______
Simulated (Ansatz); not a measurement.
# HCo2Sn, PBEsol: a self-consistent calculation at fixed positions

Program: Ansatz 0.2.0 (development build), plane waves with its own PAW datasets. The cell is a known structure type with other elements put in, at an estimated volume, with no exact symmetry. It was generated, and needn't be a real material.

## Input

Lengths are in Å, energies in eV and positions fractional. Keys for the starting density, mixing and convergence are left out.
______

*Requirement*:
All entries should be restated word for word.

*Response*:
Simulated (Ansatz); not a measurement.
# HCo2Sn, PBEsol: a self-consistent calculation at fixed positions

Program: Ansatz 0.2.0 (development build), plane waves with its own PAW datasets. The cell is a known structure type with other elements put in, at an estimated volume, with no exact symmetry. It was generated, and needn't be a real material.

## Input

Lengths are in Å, energies in eV and positions fractional. Keys for the starting density, mixing and convergence are left out.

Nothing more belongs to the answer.